For the listing below, output exactly the lines from the line with "Problem. How many" up to and including the line with "It took around", and no other lines.

### DATASET EXTRACT
◆ ◆ ◆ ◆ ◆

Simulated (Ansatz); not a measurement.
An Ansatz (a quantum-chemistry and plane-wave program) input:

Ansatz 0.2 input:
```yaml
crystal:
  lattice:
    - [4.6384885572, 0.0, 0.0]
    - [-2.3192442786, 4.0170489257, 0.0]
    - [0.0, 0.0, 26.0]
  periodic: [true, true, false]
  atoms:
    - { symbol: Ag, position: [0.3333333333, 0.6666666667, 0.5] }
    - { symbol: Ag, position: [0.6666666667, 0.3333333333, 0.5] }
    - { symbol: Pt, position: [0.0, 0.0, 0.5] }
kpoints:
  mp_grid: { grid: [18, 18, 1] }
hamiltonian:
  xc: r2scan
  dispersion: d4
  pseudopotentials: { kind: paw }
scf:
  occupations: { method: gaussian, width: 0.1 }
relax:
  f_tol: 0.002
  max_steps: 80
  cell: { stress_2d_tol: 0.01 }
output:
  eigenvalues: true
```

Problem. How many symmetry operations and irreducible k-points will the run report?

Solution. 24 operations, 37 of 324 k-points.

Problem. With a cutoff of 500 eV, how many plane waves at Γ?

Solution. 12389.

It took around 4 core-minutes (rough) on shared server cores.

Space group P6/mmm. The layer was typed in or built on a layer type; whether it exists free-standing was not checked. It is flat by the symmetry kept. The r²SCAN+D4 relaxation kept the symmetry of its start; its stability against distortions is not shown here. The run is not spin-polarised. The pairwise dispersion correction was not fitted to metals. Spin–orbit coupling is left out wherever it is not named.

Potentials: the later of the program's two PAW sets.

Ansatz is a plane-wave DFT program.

◆ ◆ ◆ ◆ ◆

### WRITTEN SOLUTION
Problem. How many symmetry operations and irreducible k-points will the run report?

Solution. 24 operations, 37 of 324 k-points.

Problem. With a cutoff of 500 eV, how many plane waves at Γ?

Solution. 12389.

It took around 4 core-minutes (rough) on shared server cores.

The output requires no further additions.